BRIEF =>
The lines from the top of the data down to the line with "Output of a" should be repeated exactly, both ends included.

EXCERPTED DATA =>
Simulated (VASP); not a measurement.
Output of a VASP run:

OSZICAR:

SOLUTION =>
Simulated (VASP); not a measurement.
Output of a VASP run:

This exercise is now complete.